[Given data Boundary: Start]

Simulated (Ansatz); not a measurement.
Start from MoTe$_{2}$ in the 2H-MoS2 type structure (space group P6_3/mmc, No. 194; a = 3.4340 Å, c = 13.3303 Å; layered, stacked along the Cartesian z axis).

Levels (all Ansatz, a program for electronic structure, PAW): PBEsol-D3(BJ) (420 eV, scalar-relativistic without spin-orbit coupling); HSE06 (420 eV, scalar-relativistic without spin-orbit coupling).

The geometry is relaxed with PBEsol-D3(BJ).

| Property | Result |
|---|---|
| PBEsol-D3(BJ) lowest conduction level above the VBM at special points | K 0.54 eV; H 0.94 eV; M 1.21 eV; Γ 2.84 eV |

[Given data Boundary: End]

Assigned task: Print out all the entries above exactly.

Answer space:
Simulated (Ansatz); not a measurement.
Start from MoTe$_{2}$ in the 2H-MoS2 type structure (space group P6_3/mmc, No. 194; a = 3.4340 Å, c = 13.3303 Å; layered, stacked along the Cartesian z axis).

Levels (all Ansatz, a program for electronic structure, PAW): PBEsol-D3(BJ) (420 eV, scalar-relativistic without spin-orbit coupling); HSE06 (420 eV, scalar-relativistic without spin-orbit coupling).

The geometry is relaxed with PBEsol-D3(BJ).

| Property | Result |
|---|---|
| PBEsol-D3(BJ) lowest conduction level above the VBM at special points | K 0.54 eV; H 0.94 eV; M 1.21 eV; Γ 2.84 eV |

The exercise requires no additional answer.